» BRIEF: Only the lines below between the ones containing "Symmetry: Pm-3m, No." and "This step: DFT, LDA, plane-wave", inclusive, are to be reproduced, each exactly as it stands.

» SOURCE MATERIAL:
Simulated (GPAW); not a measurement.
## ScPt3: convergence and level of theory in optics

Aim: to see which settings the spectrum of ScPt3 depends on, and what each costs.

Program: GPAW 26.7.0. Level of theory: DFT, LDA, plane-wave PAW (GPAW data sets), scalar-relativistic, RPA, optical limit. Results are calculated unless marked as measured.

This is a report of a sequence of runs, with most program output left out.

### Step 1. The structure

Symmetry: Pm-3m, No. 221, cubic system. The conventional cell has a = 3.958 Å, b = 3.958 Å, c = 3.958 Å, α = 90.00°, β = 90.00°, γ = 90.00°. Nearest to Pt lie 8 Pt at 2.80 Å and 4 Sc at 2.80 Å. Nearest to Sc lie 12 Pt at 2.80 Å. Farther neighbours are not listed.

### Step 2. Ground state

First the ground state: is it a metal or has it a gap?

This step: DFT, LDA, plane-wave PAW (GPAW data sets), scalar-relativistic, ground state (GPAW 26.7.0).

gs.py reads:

» YOUR RESPONSE:
Symmetry: Pm-3m, No. 221, cubic system. The conventional cell has a = 3.958 Å, b = 3.958 Å, c = 3.958 Å, α = 90.00°, β = 90.00°, γ = 90.00°. Nearest to Pt lie 8 Pt at 2.80 Å and 4 Sc at 2.80 Å. Nearest to Sc lie 12 Pt at 2.80 Å. Farther neighbours are not listed.

### Step 2. Ground state

First the ground state: is it a metal or has it a gap?

This step: DFT, LDA, plane-wave PAW (GPAW data sets), scalar-relativistic, ground state (GPAW 26.7.0).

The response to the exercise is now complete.